> [Work task]: Give again only those lines from the start of the entries through the line holding "Note: symmetry holds", leaving them as they are.

> [Supplied information]:
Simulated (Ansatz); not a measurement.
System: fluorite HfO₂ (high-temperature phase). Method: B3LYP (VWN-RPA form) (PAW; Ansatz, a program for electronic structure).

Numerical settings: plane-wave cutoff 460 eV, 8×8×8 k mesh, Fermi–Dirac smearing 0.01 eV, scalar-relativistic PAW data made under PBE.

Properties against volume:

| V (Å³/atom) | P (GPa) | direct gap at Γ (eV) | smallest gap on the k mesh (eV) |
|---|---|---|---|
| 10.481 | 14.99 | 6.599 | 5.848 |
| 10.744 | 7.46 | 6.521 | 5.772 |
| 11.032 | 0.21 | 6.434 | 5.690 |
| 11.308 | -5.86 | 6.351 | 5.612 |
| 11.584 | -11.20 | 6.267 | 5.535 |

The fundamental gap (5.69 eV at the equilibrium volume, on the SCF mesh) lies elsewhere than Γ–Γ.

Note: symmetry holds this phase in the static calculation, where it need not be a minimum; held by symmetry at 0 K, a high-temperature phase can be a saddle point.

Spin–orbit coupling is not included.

> [Exercise result]:
Simulated (Ansatz); not a measurement.
System: fluorite HfO₂ (high-temperature phase). Method: B3LYP (VWN-RPA form) (PAW; Ansatz, a program for electronic structure).

Numerical settings: plane-wave cutoff 460 eV, 8×8×8 k mesh, Fermi–Dirac smearing 0.01 eV, scalar-relativistic PAW data made under PBE.

Properties against volume:

| V (Å³/atom) | P (GPa) | direct gap at Γ (eV) | smallest gap on the k mesh (eV) |
|---|---|---|---|
| 10.481 | 14.99 | 6.599 | 5.848 |
| 10.744 | 7.46 | 6.521 | 5.772 |
| 11.032 | 0.21 | 6.434 | 5.690 |
| 11.308 | -5.86 | 6.351 | 5.612 |
| 11.584 | -11.20 | 6.267 | 5.535 |

The fundamental gap (5.69 eV at the equilibrium volume, on the SCF mesh) lies elsewhere than Γ–Γ.

Note: symmetry holds this phase in the static calculation, where it need not be a minimum; held by symmetry at 0 K, a high-temperature phase can be a saddle point.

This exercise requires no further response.